# [Work instruction]
Take the data below. Output it exactly from its first line through the line containing "Determine the symmetry".

########################################

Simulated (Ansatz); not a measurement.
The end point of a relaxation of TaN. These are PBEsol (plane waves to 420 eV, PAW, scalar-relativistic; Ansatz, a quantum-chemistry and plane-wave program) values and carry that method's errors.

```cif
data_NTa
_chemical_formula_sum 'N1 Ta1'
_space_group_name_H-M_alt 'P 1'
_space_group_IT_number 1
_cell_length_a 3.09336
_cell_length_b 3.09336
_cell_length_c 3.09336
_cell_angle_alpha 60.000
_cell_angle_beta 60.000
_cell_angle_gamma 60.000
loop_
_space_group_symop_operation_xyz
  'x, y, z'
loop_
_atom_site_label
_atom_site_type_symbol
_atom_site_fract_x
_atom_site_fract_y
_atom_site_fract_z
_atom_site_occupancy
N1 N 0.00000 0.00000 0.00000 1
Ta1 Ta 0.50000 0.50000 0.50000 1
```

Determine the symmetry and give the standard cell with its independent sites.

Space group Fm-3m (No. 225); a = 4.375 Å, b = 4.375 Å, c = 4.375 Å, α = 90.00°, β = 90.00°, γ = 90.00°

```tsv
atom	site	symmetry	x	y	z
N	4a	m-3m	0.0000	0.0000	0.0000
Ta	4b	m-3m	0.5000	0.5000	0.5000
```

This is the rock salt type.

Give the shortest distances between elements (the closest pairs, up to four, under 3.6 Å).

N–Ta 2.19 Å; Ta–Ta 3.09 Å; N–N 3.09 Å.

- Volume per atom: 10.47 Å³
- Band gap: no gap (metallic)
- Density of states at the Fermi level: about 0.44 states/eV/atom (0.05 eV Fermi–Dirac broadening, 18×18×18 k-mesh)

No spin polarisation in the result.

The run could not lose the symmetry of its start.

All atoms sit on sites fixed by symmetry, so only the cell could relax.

########################################

# [Solution]
Simulated (Ansatz); not a measurement.
The end point of a relaxation of TaN. These are PBEsol (plane waves to 420 eV, PAW, scalar-relativistic; Ansatz, a quantum-chemistry and plane-wave program) values and carry that method's errors.

```cif
data_NTa
_chemical_formula_sum 'N1 Ta1'
_space_group_name_H-M_alt 'P 1'
_space_group_IT_number 1
_cell_length_a 3.09336
_cell_length_b 3.09336
_cell_length_c 3.09336
_cell_angle_alpha 60.000
_cell_angle_beta 60.000
_cell_angle_gamma 60.000
loop_
_space_group_symop_operation_xyz
  'x, y, z'
loop_
_atom_site_label
_atom_site_type_symbol
_atom_site_fract_x
_atom_site_fract_y
_atom_site_fract_z
_atom_site_occupancy
N1 N 0.00000 0.00000 0.00000 1
Ta1 Ta 0.50000 0.50000 0.50000 1
```

Determine the symmetry and give the standard cell with its independent sites.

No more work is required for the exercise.